■ **BRIEF**
In the data below, the answer is the run of lines from the line containing "It is then changed" through the line containing "Then −Δσ/γ with", both included; print it exactly and nothing else.

■ **DATA TO EXAMINE**
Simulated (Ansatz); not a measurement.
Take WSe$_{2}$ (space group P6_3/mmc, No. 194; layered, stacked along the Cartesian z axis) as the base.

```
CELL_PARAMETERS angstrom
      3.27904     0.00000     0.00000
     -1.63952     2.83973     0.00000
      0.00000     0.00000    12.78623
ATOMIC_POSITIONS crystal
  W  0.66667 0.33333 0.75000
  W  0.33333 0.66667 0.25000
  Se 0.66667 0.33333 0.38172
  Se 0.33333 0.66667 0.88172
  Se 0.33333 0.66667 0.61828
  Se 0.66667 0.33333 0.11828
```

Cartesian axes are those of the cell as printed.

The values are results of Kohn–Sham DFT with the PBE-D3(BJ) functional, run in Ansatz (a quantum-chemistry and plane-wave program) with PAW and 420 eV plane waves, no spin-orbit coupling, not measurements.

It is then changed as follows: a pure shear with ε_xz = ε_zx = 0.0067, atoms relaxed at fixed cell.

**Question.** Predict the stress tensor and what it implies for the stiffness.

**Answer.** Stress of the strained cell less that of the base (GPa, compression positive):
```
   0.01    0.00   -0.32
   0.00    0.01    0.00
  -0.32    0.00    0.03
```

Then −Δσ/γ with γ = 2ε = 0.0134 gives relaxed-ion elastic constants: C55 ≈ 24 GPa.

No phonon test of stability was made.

■ **RESPONSE**
It is then changed as follows: a pure shear with ε_xz = ε_zx = 0.0067, atoms relaxed at fixed cell.

**Question.** Predict the stress tensor and what it implies for the stiffness.

**Answer.** Stress of the strained cell less that of the base (GPa, compression positive):
```
   0.01    0.00   -0.32
   0.00    0.01    0.00
  -0.32    0.00    0.03
```

Then −Δσ/γ with γ = 2ε = 0.0134 gives relaxed-ion elastic constants: C55 ≈ 24 GPa.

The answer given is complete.